···

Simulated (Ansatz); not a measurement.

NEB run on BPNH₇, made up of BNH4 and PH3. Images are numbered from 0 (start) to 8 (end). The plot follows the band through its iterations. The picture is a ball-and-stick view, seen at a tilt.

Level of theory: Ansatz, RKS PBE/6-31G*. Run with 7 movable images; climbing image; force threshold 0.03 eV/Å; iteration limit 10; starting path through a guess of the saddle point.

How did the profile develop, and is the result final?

···

*Assigned task*:
This exercise calls for repeating every line of the data exactly.

*Task solution*:
Simulated (Ansatz); not a measurement.

NEB run on BPNH₇, made up of BNH4 and PH3. Images are numbered from 0 (start) to 8 (end). The plot follows the band through its iterations. The picture is a ball-and-stick view, seen at a tilt.

Level of theory: Ansatz, RKS PBE/6-31G*. Run with 7 movable images; climbing image; force threshold 0.03 eV/Å; iteration limit 10; starting path through a guess of the saddle point.

How did the profile develop, and is the result final?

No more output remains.